(Work order): Retype every entry below without altering anything.

(Source information):
★ ★ ★ ★ ★

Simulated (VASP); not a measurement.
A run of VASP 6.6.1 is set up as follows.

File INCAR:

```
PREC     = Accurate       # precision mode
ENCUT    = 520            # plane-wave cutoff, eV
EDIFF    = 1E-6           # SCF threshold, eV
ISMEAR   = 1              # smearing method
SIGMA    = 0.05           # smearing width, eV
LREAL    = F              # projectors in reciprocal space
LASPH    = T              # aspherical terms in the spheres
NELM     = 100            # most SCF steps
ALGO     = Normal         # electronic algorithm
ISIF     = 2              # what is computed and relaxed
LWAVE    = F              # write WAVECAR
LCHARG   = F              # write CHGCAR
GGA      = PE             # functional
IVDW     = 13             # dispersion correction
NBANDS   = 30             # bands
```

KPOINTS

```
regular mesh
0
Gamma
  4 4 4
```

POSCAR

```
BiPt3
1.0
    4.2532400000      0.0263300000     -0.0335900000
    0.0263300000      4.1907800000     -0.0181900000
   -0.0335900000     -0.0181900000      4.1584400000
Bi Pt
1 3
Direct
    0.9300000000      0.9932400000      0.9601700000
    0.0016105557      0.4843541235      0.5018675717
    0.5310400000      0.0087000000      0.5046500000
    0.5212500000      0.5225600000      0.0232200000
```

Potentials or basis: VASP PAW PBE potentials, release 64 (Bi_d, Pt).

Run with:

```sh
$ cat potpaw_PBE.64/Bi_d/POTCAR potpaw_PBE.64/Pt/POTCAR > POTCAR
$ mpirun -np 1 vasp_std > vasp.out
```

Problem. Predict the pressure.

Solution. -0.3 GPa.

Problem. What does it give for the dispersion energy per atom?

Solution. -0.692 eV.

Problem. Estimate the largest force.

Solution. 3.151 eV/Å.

★ ★ ★ ★ ★

(Exercise solution):
Simulated (VASP); not a measurement.
A run of VASP 6.6.1 is set up as follows.

File INCAR:

```
PREC     = Accurate       # precision mode
ENCUT    = 520            # plane-wave cutoff, eV
EDIFF    = 1E-6           # SCF threshold, eV
ISMEAR   = 1              # smearing method
SIGMA    = 0.05           # smearing width, eV
LREAL    = F              # projectors in reciprocal space
LASPH    = T              # aspherical terms in the spheres
NELM     = 100            # most SCF steps
ALGO     = Normal         # electronic algorithm
ISIF     = 2              # what is computed and relaxed
LWAVE    = F              # write WAVECAR
LCHARG   = F              # write CHGCAR
GGA      = PE             # functional
IVDW     = 13             # dispersion correction
NBANDS   = 30             # bands
```

KPOINTS

```
regular mesh
0
Gamma
  4 4 4
```

POSCAR

```
BiPt3
1.0
    4.2532400000      0.0263300000     -0.0335900000
    0.0263300000      4.1907800000     -0.0181900000
   -0.0335900000     -0.0181900000      4.1584400000
Bi Pt
1 3
Direct
    0.9300000000      0.9932400000      0.9601700000
    0.0016105557      0.4843541235      0.5018675717
    0.5310400000      0.0087000000      0.5046500000
    0.5212500000      0.5225600000      0.0232200000
```

Potentials or basis: VASP PAW PBE potentials, release 64 (Bi_d, Pt).

Run with:

```sh
$ cat potpaw_PBE.64/Bi_d/POTCAR potpaw_PBE.64/Pt/POTCAR > POTCAR
$ mpirun -np 1 vasp_std > vasp.out
```

Problem. Predict the pressure.

Solution. -0.3 GPa.

Problem. What does it give for the dispersion energy per atom?

Solution. -0.692 eV.

Problem. Estimate the largest force.

Solution. 3.151 eV/Å.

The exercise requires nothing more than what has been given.